> MATERIAL PROVIDED:
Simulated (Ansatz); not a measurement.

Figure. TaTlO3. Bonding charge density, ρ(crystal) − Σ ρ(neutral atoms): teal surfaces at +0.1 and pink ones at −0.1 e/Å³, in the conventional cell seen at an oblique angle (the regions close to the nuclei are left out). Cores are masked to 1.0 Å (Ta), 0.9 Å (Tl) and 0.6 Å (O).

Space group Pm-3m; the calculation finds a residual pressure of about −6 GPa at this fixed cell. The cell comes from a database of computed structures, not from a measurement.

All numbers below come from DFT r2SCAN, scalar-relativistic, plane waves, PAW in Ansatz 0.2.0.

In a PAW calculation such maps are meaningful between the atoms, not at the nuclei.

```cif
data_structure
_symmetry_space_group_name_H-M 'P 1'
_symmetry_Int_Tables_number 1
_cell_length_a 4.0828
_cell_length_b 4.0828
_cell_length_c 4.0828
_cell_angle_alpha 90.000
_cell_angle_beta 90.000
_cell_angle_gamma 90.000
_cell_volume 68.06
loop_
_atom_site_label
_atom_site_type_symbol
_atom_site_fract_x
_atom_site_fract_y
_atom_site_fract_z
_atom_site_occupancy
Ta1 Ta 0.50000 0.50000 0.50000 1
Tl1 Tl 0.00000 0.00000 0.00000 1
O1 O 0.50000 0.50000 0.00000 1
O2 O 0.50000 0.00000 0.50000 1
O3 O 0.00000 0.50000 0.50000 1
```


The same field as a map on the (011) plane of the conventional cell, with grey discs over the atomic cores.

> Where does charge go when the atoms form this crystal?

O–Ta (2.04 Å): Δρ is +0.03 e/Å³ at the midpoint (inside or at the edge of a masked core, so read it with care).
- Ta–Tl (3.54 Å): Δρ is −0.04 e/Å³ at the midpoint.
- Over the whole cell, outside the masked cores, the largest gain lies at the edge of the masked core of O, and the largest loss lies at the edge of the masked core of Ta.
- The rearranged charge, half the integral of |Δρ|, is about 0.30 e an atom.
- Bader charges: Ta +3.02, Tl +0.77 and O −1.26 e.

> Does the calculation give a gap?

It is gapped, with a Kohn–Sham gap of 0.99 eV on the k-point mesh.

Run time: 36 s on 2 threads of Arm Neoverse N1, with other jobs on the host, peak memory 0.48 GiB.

> WORK TASK: Quote, with nothing altered, all lines from the start of the entries to the line that carries "All numbers below", inclusive.

> EXERCISE ANSWER:
Simulated (Ansatz); not a measurement.

Figure. TaTlO3. Bonding charge density, ρ(crystal) − Σ ρ(neutral atoms): teal surfaces at +0.1 and pink ones at −0.1 e/Å³, in the conventional cell seen at an oblique angle (the regions close to the nuclei are left out). Cores are masked to 1.0 Å (Ta), 0.9 Å (Tl) and 0.6 Å (O).

Space group Pm-3m; the calculation finds a residual pressure of about −6 GPa at this fixed cell. The cell comes from a database of computed structures, not from a measurement.

All numbers below come from DFT r2SCAN, scalar-relativistic, plane waves, PAW in Ansatz 0.2.0.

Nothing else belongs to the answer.